→ **Supplied material**:
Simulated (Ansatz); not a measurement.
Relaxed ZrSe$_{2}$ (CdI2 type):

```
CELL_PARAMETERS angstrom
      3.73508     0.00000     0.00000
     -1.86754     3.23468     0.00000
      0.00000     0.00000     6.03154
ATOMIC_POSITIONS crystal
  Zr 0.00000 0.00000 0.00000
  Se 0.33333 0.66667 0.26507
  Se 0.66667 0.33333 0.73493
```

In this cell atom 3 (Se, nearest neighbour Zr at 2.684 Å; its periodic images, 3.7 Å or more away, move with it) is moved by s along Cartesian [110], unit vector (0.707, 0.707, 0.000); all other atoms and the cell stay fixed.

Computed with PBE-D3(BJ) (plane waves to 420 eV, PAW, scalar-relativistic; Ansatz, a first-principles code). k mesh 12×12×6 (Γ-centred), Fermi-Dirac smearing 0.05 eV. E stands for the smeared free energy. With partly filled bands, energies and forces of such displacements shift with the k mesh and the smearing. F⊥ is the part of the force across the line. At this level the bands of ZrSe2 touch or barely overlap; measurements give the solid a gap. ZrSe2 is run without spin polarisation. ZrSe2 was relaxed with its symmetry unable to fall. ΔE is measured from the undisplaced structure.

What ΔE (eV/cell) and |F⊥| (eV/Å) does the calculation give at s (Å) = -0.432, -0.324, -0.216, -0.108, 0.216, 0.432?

→ **Action item**: Return the material exactly as it stands above, but only from its first line to the line containing "Computed with PBE-D3(BJ)", both ends included.

→ **Task solution**:
Simulated (Ansatz); not a measurement.
Relaxed ZrSe$_{2}$ (CdI2 type):

```
CELL_PARAMETERS angstrom
      3.73508     0.00000     0.00000
     -1.86754     3.23468     0.00000
      0.00000     0.00000     6.03154
ATOMIC_POSITIONS crystal
  Zr 0.00000 0.00000 0.00000
  Se 0.33333 0.66667 0.26507
  Se 0.66667 0.33333 0.73493
```

In this cell atom 3 (Se, nearest neighbour Zr at 2.684 Å; its periodic images, 3.7 Å or more away, move with it) is moved by s along Cartesian [110], unit vector (0.707, 0.707, 0.000); all other atoms and the cell stay fixed.

Computed with PBE-D3(BJ) (plane waves to 420 eV, PAW, scalar-relativistic; Ansatz, a first-principles code). k mesh 12×12×6 (Γ-centred), Fermi-Dirac smearing 0.05 eV. E stands for the smeared free energy. With partly filled bands, energies and forces of such displacements shift with the k mesh and the smearing. F⊥ is the part of the force across the line. At this level the bands of ZrSe2 touch or barely overlap; measurements give the solid a gap. ZrSe2 is run without spin polarisation. ZrSe2 was relaxed with its symmetry unable to fall. ΔE is measured from the undisplaced structure.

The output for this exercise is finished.